Exercise
Your answer must be an exact copy of the listing.

_ _ _
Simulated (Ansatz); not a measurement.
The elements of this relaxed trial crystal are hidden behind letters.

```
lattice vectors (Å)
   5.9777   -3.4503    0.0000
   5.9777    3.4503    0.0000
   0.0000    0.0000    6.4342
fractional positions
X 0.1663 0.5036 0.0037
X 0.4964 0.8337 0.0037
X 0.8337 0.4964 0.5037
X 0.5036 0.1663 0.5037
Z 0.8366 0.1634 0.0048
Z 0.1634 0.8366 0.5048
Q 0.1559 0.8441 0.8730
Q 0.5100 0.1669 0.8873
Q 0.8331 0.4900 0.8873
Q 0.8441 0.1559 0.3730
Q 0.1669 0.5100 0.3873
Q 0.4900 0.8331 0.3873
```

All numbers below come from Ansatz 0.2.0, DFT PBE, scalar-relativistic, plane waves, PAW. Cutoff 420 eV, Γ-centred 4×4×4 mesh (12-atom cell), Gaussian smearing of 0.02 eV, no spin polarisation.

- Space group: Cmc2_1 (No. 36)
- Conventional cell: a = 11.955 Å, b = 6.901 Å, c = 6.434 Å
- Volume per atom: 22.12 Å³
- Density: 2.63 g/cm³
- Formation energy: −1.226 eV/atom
_ _ _

Written reply
Simulated (Ansatz); not a measurement.
The elements of this relaxed trial crystal are hidden behind letters.

```
lattice vectors (Å)
   5.9777   -3.4503    0.0000
   5.9777    3.4503    0.0000
   0.0000    0.0000    6.4342
fractional positions
X 0.1663 0.5036 0.0037
X 0.4964 0.8337 0.0037
X 0.8337 0.4964 0.5037
X 0.5036 0.1663 0.5037
Z 0.8366 0.1634 0.0048
Z 0.1634 0.8366 0.5048
Q 0.1559 0.8441 0.8730
Q 0.5100 0.1669 0.8873
Q 0.8331 0.4900 0.8873
Q 0.8441 0.1559 0.3730
Q 0.1669 0.5100 0.3873
Q 0.4900 0.8331 0.3873
```

All numbers below come from Ansatz 0.2.0, DFT PBE, scalar-relativistic, plane waves, PAW. Cutoff 420 eV, Γ-centred 4×4×4 mesh (12-atom cell), Gaussian smearing of 0.02 eV, no spin polarisation.

- Space group: Cmc2_1 (No. 36)
- Conventional cell: a = 11.955 Å, b = 6.901 Å, c = 6.434 Å
- Volume per atom: 22.12 Å³
- Density: 2.63 g/cm³
- Formation energy: −1.226 eV/atom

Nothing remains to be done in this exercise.